• • • • • • •
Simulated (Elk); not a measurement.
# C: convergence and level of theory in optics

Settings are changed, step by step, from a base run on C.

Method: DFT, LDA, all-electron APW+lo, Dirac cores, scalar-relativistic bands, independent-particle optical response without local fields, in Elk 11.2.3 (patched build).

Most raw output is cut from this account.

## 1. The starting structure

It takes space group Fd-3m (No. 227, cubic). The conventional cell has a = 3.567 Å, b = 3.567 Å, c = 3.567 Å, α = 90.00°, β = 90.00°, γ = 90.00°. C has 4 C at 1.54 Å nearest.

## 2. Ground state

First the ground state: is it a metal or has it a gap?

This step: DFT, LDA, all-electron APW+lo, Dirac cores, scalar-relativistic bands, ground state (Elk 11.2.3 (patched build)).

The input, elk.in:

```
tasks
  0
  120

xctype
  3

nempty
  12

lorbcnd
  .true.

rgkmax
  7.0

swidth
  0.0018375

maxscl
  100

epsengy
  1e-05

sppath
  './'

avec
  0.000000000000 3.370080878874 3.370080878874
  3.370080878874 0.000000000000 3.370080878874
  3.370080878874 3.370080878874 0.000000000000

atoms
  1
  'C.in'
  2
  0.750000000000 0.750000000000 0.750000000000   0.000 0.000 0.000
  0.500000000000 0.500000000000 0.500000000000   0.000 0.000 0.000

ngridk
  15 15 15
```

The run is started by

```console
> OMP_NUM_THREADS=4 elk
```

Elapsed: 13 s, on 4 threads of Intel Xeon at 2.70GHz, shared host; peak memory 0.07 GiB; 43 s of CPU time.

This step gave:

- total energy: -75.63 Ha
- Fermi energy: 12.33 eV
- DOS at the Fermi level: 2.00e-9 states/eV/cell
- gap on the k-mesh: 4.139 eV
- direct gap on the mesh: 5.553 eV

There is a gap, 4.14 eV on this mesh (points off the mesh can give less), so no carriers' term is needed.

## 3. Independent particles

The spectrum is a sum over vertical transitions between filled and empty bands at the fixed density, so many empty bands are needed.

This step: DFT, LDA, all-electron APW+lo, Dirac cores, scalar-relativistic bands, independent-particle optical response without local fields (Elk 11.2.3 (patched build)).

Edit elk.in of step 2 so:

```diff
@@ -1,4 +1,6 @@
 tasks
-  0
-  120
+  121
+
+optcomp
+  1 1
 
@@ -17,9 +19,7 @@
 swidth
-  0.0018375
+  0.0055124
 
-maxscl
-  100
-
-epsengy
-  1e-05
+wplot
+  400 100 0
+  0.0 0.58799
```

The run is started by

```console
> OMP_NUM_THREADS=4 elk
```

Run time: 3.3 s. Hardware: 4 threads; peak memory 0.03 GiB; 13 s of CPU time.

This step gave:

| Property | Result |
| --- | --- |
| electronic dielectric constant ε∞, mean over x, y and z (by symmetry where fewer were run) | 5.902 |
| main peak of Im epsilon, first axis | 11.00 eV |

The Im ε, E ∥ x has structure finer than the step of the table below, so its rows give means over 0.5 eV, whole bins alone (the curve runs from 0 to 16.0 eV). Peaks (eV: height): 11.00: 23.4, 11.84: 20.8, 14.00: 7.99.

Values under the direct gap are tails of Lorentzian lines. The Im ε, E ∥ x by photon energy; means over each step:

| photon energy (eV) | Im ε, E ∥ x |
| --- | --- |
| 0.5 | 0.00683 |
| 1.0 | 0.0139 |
• • • • • • •

● Requirement
Transcribe the opening lines of the listing exactly, please. Stop after the line that contains "## 1. The starting structure".

● Answer area
Simulated (Elk); not a measurement.
# C: convergence and level of theory in optics

Settings are changed, step by step, from a base run on C.

Method: DFT, LDA, all-electron APW+lo, Dirac cores, scalar-relativistic bands, independent-particle optical response without local fields, in Elk 11.2.3 (patched build).

Most raw output is cut from this account.

## 1. The starting structure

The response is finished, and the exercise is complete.